▸ **Provided material**
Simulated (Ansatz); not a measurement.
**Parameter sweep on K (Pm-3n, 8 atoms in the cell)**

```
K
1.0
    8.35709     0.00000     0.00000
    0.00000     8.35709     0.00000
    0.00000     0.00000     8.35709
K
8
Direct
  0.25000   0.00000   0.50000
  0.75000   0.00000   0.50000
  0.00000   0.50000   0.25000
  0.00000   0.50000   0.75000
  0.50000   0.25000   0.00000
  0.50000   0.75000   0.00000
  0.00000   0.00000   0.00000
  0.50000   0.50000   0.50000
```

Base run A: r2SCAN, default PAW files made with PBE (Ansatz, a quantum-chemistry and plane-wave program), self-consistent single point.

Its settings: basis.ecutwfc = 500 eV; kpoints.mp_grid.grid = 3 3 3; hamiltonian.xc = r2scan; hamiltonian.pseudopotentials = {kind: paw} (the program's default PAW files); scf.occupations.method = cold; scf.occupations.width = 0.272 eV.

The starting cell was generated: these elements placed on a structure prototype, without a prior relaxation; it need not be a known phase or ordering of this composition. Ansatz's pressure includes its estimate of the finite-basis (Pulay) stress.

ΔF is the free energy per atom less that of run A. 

▸ **Required action**
Write out all of the records once more, exactly.

▸ **Written solution**
Simulated (Ansatz); not a measurement.
**Parameter sweep on K (Pm-3n, 8 atoms in the cell)**

```
K
1.0
    8.35709     0.00000     0.00000
    0.00000     8.35709     0.00000
    0.00000     0.00000     8.35709
K
8
Direct
  0.25000   0.00000   0.50000
  0.75000   0.00000   0.50000
  0.00000   0.50000   0.25000
  0.00000   0.50000   0.75000
  0.50000   0.25000   0.00000
  0.50000   0.75000   0.00000
  0.00000   0.00000   0.00000
  0.50000   0.50000   0.50000
```

Base run A: r2SCAN, default PAW files made with PBE (Ansatz, a quantum-chemistry and plane-wave program), self-consistent single point.

Its settings: basis.ecutwfc = 500 eV; kpoints.mp_grid.grid = 3 3 3; hamiltonian.xc = r2scan; hamiltonian.pseudopotentials = {kind: paw} (the program's default PAW files); scf.occupations.method = cold; scf.occupations.width = 0.272 eV.

The starting cell was generated: these elements placed on a structure prototype, without a prior relaxation; it need not be a known phase or ordering of this composition. Ansatz's pressure includes its estimate of the finite-basis (Pulay) stress.

ΔF is the free energy per atom less that of run A. 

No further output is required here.